Please write out, exactly as given, every line of the entries below up to and including the line with "Quantum ESPRESSO 7.5;".

● ● ● ● ●

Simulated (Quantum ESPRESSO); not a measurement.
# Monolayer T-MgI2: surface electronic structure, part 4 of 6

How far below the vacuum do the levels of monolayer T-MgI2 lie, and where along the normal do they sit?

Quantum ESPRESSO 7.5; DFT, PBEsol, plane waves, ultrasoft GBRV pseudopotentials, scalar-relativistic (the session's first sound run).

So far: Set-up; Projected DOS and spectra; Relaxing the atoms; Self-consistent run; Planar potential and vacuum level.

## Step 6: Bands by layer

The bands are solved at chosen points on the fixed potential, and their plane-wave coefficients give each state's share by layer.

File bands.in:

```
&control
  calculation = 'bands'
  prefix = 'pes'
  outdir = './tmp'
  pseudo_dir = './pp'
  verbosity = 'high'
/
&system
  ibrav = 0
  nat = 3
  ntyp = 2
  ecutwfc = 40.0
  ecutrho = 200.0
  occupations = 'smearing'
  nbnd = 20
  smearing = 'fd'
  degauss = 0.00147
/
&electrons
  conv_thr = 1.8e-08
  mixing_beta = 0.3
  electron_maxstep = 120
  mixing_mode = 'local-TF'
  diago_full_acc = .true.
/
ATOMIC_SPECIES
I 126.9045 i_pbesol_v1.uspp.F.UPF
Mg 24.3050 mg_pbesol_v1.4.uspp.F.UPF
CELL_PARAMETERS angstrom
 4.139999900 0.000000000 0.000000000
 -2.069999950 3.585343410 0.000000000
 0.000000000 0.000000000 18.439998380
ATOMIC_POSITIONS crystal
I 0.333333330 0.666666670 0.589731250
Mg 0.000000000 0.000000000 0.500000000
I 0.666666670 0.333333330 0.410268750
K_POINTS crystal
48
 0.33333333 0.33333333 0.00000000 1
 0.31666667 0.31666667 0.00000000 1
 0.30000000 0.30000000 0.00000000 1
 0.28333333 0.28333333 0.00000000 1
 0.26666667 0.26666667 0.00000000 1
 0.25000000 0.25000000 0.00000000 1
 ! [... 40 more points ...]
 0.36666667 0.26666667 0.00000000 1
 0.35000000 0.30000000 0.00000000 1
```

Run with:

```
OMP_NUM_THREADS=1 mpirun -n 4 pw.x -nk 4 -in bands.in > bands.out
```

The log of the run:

● ● ● ● ●

- **RESPONSE BOX**
Simulated (Quantum ESPRESSO); not a measurement.
# Monolayer T-MgI2: surface electronic structure, part 4 of 6

How far below the vacuum do the levels of monolayer T-MgI2 lie, and where along the normal do they sit?

Quantum ESPRESSO 7.5; DFT, PBEsol, plane waves, ultrasoft GBRV pseudopotentials, scalar-relativistic (the session's first sound run).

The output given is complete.